◆ **Exercise data**
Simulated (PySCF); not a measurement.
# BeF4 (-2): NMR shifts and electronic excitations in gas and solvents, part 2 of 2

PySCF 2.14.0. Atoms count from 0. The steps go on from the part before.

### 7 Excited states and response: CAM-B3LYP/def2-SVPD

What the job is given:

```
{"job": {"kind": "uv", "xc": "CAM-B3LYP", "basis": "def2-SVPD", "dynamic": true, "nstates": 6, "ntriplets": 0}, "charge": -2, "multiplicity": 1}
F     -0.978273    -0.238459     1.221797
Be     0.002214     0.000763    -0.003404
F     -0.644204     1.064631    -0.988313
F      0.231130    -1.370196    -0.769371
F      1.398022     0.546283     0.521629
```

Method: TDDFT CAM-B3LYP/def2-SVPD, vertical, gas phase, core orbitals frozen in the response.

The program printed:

◆ **Work item**
Reproduce every record, making sure each one stays exactly the same.

◆ **Problem solution**
Simulated (PySCF); not a measurement.
# BeF4 (-2): NMR shifts and electronic excitations in gas and solvents, part 2 of 2

PySCF 2.14.0. Atoms count from 0. The steps go on from the part before.

### 7 Excited states and response: CAM-B3LYP/def2-SVPD

What the job is given:

```
{"job": {"kind": "uv", "xc": "CAM-B3LYP", "basis": "def2-SVPD", "dynamic": true, "nstates": 6, "ntriplets": 0}, "charge": -2, "multiplicity": 1}
F     -0.978273    -0.238459     1.221797
Be     0.002214     0.000763    -0.003404
F     -0.644204     1.064631    -0.988313
F      0.231130    -1.370196    -0.769371
F      1.398022     0.546283     0.521629
```

Method: TDDFT CAM-B3LYP/def2-SVPD, vertical, gas phase, core orbitals frozen in the response.

The program printed:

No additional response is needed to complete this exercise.